_Work task_
Up to and including the line with "gap (metallic) |", restate the material below word for word, beginning with its first line.

_Dataset excerpts_
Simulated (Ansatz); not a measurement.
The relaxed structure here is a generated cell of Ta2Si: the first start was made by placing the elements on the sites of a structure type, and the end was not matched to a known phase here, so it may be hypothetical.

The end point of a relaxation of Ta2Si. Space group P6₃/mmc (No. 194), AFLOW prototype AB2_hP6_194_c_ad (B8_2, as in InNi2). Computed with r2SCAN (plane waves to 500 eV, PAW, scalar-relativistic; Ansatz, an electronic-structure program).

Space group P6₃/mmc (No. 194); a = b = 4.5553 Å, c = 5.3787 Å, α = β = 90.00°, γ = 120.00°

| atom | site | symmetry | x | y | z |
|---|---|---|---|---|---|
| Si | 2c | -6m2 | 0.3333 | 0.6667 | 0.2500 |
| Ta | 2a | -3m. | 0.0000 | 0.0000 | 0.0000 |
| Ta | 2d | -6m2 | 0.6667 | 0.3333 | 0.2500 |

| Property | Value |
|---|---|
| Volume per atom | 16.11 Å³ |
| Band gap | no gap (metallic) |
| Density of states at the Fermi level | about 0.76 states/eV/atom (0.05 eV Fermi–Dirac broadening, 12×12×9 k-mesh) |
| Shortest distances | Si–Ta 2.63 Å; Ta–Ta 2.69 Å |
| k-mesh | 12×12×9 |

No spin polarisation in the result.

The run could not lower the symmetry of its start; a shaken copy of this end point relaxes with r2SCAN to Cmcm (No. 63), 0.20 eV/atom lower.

_Response_
Simulated (Ansatz); not a measurement.
The relaxed structure here is a generated cell of Ta2Si: the first start was made by placing the elements on the sites of a structure type, and the end was not matched to a known phase here, so it may be hypothetical.

The end point of a relaxation of Ta2Si. Space group P6₃/mmc (No. 194), AFLOW prototype AB2_hP6_194_c_ad (B8_2, as in InNi2). Computed with r2SCAN (plane waves to 500 eV, PAW, scalar-relativistic; Ansatz, an electronic-structure program).

Space group P6₃/mmc (No. 194); a = b = 4.5553 Å, c = 5.3787 Å, α = β = 90.00°, γ = 120.00°

| atom | site | symmetry | x | y | z |
|---|---|---|---|---|---|
| Si | 2c | -6m2 | 0.3333 | 0.6667 | 0.2500 |
| Ta | 2a | -3m. | 0.0000 | 0.0000 | 0.0000 |
| Ta | 2d | -6m2 | 0.6667 | 0.3333 | 0.2500 |

| Property | Value |
|---|---|
| Volume per atom | 16.11 Å³ |
| Band gap | no gap (metallic) |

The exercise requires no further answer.